Nothing should differ between your answer and the records below.

◆ ◆ ◆ ◆

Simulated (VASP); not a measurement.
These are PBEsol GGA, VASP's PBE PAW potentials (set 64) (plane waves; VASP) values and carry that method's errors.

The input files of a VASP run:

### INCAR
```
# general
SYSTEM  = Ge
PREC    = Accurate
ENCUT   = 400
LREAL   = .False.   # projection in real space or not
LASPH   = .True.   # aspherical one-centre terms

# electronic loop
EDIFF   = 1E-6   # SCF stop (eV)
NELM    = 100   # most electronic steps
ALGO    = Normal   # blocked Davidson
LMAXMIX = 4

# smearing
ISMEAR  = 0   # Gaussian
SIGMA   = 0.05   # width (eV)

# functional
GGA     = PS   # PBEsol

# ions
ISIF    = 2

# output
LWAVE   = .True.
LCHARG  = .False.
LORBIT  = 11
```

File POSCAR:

◆ ◆ ◆ ◆

**EXERCISE OUTPUT**:
Simulated (VASP); not a measurement.
These are PBEsol GGA, VASP's PBE PAW potentials (set 64) (plane waves; VASP) values and carry that method's errors.

The input files of a VASP run:

### INCAR
```
# general
SYSTEM  = Ge
PREC    = Accurate
ENCUT   = 400
LREAL   = .False.   # projection in real space or not
LASPH   = .True.   # aspherical one-centre terms

# electronic loop
EDIFF   = 1E-6   # SCF stop (eV)
NELM    = 100   # most electronic steps
ALGO    = Normal   # blocked Davidson
LMAXMIX = 4

# smearing
ISMEAR  = 0   # Gaussian
SIGMA   = 0.05   # width (eV)

# functional
GGA     = PS   # PBEsol

# ions
ISIF    = 2

# output
LWAVE   = .True.
LCHARG  = .False.
LORBIT  = 11
```

File POSCAR:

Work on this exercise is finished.